====== DATA EXTRACT ======
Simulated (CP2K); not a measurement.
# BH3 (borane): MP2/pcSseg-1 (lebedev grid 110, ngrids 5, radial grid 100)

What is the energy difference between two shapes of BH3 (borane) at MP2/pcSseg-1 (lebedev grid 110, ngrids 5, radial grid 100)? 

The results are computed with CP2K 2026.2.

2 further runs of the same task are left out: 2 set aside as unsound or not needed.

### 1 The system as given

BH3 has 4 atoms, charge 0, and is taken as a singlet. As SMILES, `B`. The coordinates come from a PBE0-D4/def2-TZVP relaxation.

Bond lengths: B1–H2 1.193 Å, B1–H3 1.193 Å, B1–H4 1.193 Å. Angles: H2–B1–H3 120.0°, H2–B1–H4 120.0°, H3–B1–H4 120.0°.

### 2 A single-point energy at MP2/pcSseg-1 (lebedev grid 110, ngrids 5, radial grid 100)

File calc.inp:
======

EXERCISE: Exactly as they appear above, write out all of the lines.

RESULT:
Simulated (CP2K); not a measurement.
# BH3 (borane): MP2/pcSseg-1 (lebedev grid 110, ngrids 5, radial grid 100)

What is the energy difference between two shapes of BH3 (borane) at MP2/pcSseg-1 (lebedev grid 110, ngrids 5, radial grid 100)? 

The results are computed with CP2K 2026.2.

2 further runs of the same task are left out: 2 set aside as unsound or not needed.

### 1 The system as given

BH3 has 4 atoms, charge 0, and is taken as a singlet. As SMILES, `B`. The coordinates come from a PBE0-D4/def2-TZVP relaxation.

Bond lengths: B1–H2 1.193 Å, B1–H3 1.193 Å, B1–H4 1.193 Å. Angles: H2–B1–H3 120.0°, H2–B1–H4 120.0°, H3–B1–H4 120.0°.

### 2 A single-point energy at MP2/pcSseg-1 (lebedev grid 110, ngrids 5, radial grid 100)

File calc.inp:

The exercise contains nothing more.